● Action item
All of the lines below should be output exactly as shown.

● Record set
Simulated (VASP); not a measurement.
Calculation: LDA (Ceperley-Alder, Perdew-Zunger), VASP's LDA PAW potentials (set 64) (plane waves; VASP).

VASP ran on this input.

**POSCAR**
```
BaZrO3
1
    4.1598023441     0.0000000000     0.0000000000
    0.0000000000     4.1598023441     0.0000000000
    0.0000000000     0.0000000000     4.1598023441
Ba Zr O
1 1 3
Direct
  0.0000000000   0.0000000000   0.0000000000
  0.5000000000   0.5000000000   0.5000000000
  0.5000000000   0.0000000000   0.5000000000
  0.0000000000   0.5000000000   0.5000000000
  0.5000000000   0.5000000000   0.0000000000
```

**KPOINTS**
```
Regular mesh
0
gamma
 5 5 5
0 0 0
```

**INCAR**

● Response box
Simulated (VASP); not a measurement.
Calculation: LDA (Ceperley-Alder, Perdew-Zunger), VASP's LDA PAW potentials (set 64) (plane waves; VASP).

VASP ran on this input.

**POSCAR**
```
BaZrO3
1
    4.1598023441     0.0000000000     0.0000000000
    0.0000000000     4.1598023441     0.0000000000
    0.0000000000     0.0000000000     4.1598023441
Ba Zr O
1 1 3
Direct
  0.0000000000   0.0000000000   0.0000000000
  0.5000000000   0.5000000000   0.5000000000
  0.5000000000   0.0000000000   0.5000000000
  0.0000000000   0.5000000000   0.5000000000
  0.5000000000   0.5000000000   0.0000000000
```

**KPOINTS**
```
Regular mesh
0
gamma
 5 5 5
0 0 0
```

**INCAR**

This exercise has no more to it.